▶ [Extracted information]:
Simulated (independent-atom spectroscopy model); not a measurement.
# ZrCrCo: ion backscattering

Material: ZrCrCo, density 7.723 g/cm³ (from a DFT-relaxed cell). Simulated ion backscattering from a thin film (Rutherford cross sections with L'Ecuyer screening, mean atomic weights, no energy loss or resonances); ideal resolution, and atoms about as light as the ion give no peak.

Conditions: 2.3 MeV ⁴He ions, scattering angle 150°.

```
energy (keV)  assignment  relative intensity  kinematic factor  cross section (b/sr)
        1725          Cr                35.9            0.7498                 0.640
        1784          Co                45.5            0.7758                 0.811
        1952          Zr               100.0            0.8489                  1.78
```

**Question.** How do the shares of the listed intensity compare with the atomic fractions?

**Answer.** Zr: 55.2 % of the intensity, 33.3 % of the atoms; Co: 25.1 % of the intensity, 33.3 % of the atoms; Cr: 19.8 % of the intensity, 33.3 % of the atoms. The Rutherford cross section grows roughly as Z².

▶ [Exercise]: Using the material above, quote the first line and each line after it, stopping at and including the line that holds "the atomic fractions?".

▶ [Task result]:
Simulated (independent-atom spectroscopy model); not a measurement.
# ZrCrCo: ion backscattering

Material: ZrCrCo, density 7.723 g/cm³ (from a DFT-relaxed cell). Simulated ion backscattering from a thin film (Rutherford cross sections with L'Ecuyer screening, mean atomic weights, no energy loss or resonances); ideal resolution, and atoms about as light as the ion give no peak.

Conditions: 2.3 MeV ⁴He ions, scattering angle 150°.

```
energy (keV)  assignment  relative intensity  kinematic factor  cross section (b/sr)
        1725          Cr                35.9            0.7498                 0.640
        1784          Co                45.5            0.7758                 0.811
        1952          Zr               100.0            0.8489                  1.78
```

**Question.** How do the shares of the listed intensity compare with the atomic fractions?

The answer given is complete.